**Provided material**:
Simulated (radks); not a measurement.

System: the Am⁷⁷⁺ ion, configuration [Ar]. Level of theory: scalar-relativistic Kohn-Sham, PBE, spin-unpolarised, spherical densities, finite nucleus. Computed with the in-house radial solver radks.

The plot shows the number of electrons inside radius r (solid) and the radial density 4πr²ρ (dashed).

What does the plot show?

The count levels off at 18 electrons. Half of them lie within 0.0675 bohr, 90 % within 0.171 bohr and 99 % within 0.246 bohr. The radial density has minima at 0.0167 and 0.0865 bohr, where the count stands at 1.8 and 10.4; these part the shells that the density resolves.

**Action item**: What is needed is an exact copy of all the entries.

**Answer space**:
Simulated (radks); not a measurement.

System: the Am⁷⁷⁺ ion, configuration [Ar]. Level of theory: scalar-relativistic Kohn-Sham, PBE, spin-unpolarised, spherical densities, finite nucleus. Computed with the in-house radial solver radks.

The plot shows the number of electrons inside radius r (solid) and the radial density 4πr²ρ (dashed).

What does the plot show?

The count levels off at 18 electrons. Half of them lie within 0.0675 bohr, 90 % within 0.171 bohr and 99 % within 0.246 bohr. The radial density has minima at 0.0167 and 0.0865 bohr, where the count stands at 1.8 and 10.4; these part the shells that the density resolves.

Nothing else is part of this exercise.